= = = =

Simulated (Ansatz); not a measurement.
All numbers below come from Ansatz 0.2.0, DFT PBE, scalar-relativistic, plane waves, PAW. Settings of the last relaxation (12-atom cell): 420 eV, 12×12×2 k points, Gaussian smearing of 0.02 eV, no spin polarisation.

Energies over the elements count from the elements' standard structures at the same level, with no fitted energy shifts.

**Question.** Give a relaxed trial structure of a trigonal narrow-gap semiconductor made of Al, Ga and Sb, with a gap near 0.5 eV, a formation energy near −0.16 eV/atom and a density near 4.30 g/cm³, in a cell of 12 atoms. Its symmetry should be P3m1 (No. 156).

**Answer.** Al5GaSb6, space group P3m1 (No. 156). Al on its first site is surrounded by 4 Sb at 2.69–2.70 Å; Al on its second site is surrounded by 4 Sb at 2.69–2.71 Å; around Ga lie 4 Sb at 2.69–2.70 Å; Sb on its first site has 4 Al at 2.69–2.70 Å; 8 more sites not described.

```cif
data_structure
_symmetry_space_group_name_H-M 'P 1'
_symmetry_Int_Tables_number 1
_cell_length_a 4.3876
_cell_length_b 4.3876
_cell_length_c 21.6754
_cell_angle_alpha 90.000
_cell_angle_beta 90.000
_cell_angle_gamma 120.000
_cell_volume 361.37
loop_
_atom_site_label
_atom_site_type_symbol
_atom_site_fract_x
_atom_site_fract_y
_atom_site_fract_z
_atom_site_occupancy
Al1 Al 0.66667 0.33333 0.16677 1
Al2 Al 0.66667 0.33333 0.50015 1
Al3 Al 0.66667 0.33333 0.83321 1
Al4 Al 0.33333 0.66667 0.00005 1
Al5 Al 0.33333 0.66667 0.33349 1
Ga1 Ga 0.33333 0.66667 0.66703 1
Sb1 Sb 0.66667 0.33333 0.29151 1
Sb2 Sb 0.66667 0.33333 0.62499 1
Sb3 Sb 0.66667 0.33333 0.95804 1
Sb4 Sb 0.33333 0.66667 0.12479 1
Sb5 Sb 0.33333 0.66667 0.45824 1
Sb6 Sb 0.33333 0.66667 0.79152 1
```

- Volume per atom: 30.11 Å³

= = = =

**Requirement:** With the line holding "All numbers below" as the first and the line holding "be P3m1 (No. 156)." as the last, please transcribe exactly the lines of the material above in that range and nothing else.

**Exercise solution:**
All numbers below come from Ansatz 0.2.0, DFT PBE, scalar-relativistic, plane waves, PAW. Settings of the last relaxation (12-atom cell): 420 eV, 12×12×2 k points, Gaussian smearing of 0.02 eV, no spin polarisation.

Energies over the elements count from the elements' standard structures at the same level, with no fitted energy shifts.

**Question.** Give a relaxed trial structure of a trigonal narrow-gap semiconductor made of Al, Ga and Sb, with a gap near 0.5 eV, a formation energy near −0.16 eV/atom and a density near 4.30 g/cm³, in a cell of 12 atoms. Its symmetry should be P3m1 (No. 156).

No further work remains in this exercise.